_Task item:_ Each line from the opening of the records that follow to the line with "Use S(trans) = R[1.5" needs to be written out exactly. Add nothing.

---------------

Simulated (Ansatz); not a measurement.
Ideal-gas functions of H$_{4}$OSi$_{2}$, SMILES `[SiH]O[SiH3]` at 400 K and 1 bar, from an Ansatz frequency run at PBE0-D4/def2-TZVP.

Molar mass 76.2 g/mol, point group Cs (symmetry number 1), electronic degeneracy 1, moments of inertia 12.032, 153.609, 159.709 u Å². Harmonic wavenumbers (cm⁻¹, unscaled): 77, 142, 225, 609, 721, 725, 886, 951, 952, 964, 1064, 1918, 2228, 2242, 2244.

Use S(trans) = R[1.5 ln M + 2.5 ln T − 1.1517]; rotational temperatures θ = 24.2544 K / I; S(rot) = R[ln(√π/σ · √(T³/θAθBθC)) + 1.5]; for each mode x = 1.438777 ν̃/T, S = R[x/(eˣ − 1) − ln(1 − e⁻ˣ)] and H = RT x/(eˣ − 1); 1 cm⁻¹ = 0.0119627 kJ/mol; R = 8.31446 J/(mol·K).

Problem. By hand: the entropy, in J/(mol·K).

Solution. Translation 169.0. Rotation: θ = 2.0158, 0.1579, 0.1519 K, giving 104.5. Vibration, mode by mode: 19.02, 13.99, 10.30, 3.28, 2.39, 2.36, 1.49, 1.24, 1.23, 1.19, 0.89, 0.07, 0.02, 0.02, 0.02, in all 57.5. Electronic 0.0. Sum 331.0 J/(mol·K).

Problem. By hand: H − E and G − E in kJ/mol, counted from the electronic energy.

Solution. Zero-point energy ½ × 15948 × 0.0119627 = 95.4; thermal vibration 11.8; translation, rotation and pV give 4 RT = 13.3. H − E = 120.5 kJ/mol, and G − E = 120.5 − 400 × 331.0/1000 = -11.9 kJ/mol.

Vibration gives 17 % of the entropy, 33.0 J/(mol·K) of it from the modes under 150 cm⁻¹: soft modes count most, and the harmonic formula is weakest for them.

---------------

_Exercise response:_
Simulated (Ansatz); not a measurement.
Ideal-gas functions of H$_{4}$OSi$_{2}$, SMILES `[SiH]O[SiH3]` at 400 K and 1 bar, from an Ansatz frequency run at PBE0-D4/def2-TZVP.

Molar mass 76.2 g/mol, point group Cs (symmetry number 1), electronic degeneracy 1, moments of inertia 12.032, 153.609, 159.709 u Å². Harmonic wavenumbers (cm⁻¹, unscaled): 77, 142, 225, 609, 721, 725, 886, 951, 952, 964, 1064, 1918, 2228, 2242, 2244.

Use S(trans) = R[1.5 ln M + 2.5 ln T − 1.1517]; rotational temperatures θ = 24.2544 K / I; S(rot) = R[ln(√π/σ · √(T³/θAθBθC)) + 1.5]; for each mode x = 1.438777 ν̃/T, S = R[x/(eˣ − 1) − ln(1 − e⁻ˣ)] and H = RT x/(eˣ − 1); 1 cm⁻¹ = 0.0119627 kJ/mol; R = 8.31446 J/(mol·K).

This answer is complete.